= MATERIAL SHOWN =
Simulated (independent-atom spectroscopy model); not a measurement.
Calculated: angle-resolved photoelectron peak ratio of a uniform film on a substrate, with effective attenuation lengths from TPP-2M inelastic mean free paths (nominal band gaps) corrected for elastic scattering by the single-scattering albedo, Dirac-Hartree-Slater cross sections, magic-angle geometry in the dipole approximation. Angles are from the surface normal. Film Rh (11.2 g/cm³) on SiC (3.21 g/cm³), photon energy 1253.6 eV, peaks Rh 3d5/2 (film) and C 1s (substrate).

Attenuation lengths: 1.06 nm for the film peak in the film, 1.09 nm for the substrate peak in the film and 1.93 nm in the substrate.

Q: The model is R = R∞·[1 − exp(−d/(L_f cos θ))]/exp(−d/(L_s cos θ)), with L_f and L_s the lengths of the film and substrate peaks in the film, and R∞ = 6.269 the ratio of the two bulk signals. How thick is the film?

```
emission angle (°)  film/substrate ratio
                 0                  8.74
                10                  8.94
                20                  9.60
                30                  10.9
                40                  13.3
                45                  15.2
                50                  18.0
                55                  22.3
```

= WORK ORDER =
Would you retype all of the lines shown above, exactly as given?

= RESPONSE =
Simulated (independent-atom spectroscopy model); not a measurement.
Calculated: angle-resolved photoelectron peak ratio of a uniform film on a substrate, with effective attenuation lengths from TPP-2M inelastic mean free paths (nominal band gaps) corrected for elastic scattering by the single-scattering albedo, Dirac-Hartree-Slater cross sections, magic-angle geometry in the dipole approximation. Angles are from the surface normal. Film Rh (11.2 g/cm³) on SiC (3.21 g/cm³), photon energy 1253.6 eV, peaks Rh 3d5/2 (film) and C 1s (substrate).

Attenuation lengths: 1.06 nm for the film peak in the film, 1.09 nm for the substrate peak in the film and 1.93 nm in the substrate.

Q: The model is R = R∞·[1 − exp(−d/(L_f cos θ))]/exp(−d/(L_s cos θ)), with L_f and L_s the lengths of the film and substrate peaks in the film, and R∞ = 6.269 the ratio of the two bulk signals. How thick is the film?

```
emission angle (°)  film/substrate ratio
                 0                  8.74
                10                  8.94
                20                  9.60
                30                  10.9
                40                  13.3
                45                  15.2
                50                  18.0
                55                  22.3
```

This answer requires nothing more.